(DATA FOR ANALYSIS)
******************************

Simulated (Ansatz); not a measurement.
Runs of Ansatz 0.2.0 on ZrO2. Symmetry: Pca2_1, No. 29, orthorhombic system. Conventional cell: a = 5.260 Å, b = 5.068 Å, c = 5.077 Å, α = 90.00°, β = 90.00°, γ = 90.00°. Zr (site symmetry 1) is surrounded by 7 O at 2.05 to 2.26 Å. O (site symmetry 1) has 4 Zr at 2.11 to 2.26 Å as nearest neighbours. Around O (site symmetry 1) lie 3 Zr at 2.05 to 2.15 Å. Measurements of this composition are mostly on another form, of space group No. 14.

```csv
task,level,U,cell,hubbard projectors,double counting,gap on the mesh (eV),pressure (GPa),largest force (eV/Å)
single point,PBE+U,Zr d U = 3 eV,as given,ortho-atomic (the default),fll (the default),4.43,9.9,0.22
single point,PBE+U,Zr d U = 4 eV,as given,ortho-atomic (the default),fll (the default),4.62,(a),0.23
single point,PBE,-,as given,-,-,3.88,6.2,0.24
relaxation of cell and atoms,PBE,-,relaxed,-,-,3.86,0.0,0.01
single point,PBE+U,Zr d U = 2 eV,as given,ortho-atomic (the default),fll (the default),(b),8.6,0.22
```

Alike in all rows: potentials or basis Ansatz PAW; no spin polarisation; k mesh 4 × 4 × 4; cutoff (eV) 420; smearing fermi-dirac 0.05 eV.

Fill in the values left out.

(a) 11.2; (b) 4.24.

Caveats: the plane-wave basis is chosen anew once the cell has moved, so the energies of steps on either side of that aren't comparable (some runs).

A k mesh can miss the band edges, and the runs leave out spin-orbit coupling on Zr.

******************************

(REQUIRED ACTION) Quote exactly the first line of the data and every line after it through the one holding "(a) 11.2; (b) 4.24.".

(WRITTEN ANSWER)
Simulated (Ansatz); not a measurement.
Runs of Ansatz 0.2.0 on ZrO2. Symmetry: Pca2_1, No. 29, orthorhombic system. Conventional cell: a = 5.260 Å, b = 5.068 Å, c = 5.077 Å, α = 90.00°, β = 90.00°, γ = 90.00°. Zr (site symmetry 1) is surrounded by 7 O at 2.05 to 2.26 Å. O (site symmetry 1) has 4 Zr at 2.11 to 2.26 Å as nearest neighbours. Around O (site symmetry 1) lie 3 Zr at 2.05 to 2.15 Å. Measurements of this composition are mostly on another form, of space group No. 14.

```csv
task,level,U,cell,hubbard projectors,double counting,gap on the mesh (eV),pressure (GPa),largest force (eV/Å)
single point,PBE+U,Zr d U = 3 eV,as given,ortho-atomic (the default),fll (the default),4.43,9.9,0.22
single point,PBE+U,Zr d U = 4 eV,as given,ortho-atomic (the default),fll (the default),4.62,(a),0.23
single point,PBE,-,as given,-,-,3.88,6.2,0.24
relaxation of cell and atoms,PBE,-,relaxed,-,-,3.86,0.0,0.01
single point,PBE+U,Zr d U = 2 eV,as given,ortho-atomic (the default),fll (the default),(b),8.6,0.22
```

Alike in all rows: potentials or basis Ansatz PAW; no spin polarisation; k mesh 4 × 4 × 4; cutoff (eV) 420; smearing fermi-dirac 0.05 eV.

Fill in the values left out.

(a) 11.2; (b) 4.24.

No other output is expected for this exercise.